Start of Block
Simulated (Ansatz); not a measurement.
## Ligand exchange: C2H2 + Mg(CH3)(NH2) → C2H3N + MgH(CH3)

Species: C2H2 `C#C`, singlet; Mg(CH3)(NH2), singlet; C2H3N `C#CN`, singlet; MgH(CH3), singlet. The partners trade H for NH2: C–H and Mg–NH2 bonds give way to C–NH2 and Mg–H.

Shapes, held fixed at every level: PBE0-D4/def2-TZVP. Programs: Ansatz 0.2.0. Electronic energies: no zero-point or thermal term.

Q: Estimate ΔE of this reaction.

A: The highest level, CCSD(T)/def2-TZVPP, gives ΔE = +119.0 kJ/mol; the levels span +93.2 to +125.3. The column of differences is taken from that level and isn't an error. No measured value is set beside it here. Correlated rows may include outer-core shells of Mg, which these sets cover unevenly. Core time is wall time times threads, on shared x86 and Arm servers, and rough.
End of Block

### Brief
Output each line exactly, from the first line of the data down to the line that contains "Q: Estimate ΔE of this reaction.", both included.

### Exercise answer
Simulated (Ansatz); not a measurement.
## Ligand exchange: C2H2 + Mg(CH3)(NH2) → C2H3N + MgH(CH3)

Species: C2H2 `C#C`, singlet; Mg(CH3)(NH2), singlet; C2H3N `C#CN`, singlet; MgH(CH3), singlet. The partners trade H for NH2: C–H and Mg–NH2 bonds give way to C–NH2 and Mg–H.

Shapes, held fixed at every level: PBE0-D4/def2-TZVP. Programs: Ansatz 0.2.0. Electronic energies: no zero-point or thermal term.

Q: Estimate ΔE of this reaction.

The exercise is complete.